Work instruction
Print the records again, matching each line exactly.

Extracted records
--- START ---

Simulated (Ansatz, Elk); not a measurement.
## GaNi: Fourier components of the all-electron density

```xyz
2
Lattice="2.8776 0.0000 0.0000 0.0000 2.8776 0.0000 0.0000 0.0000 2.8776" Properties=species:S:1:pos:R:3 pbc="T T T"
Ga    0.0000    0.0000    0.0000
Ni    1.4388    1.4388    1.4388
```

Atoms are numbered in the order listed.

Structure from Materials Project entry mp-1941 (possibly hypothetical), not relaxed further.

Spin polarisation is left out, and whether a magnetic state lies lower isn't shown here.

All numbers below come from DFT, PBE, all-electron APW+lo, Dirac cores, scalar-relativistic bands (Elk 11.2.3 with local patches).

--- END ---

Task result
Simulated (Ansatz, Elk); not a measurement.
## GaNi: Fourier components of the all-electron density

```xyz
2
Lattice="2.8776 0.0000 0.0000 0.0000 2.8776 0.0000 0.0000 0.0000 2.8776" Properties=species:S:1:pos:R:3 pbc="T T T"
Ga    0.0000    0.0000    0.0000
Ni    1.4388    1.4388    1.4388
```

Atoms are numbered in the order listed.

Structure from Materials Project entry mp-1941 (possibly hypothetical), not relaxed further.

Spin polarisation is left out, and whether a magnetic state lies lower isn't shown here.

All numbers below come from DFT, PBE, all-electron APW+lo, Dirac cores, scalar-relativistic bands (Elk 11.2.3 with local patches).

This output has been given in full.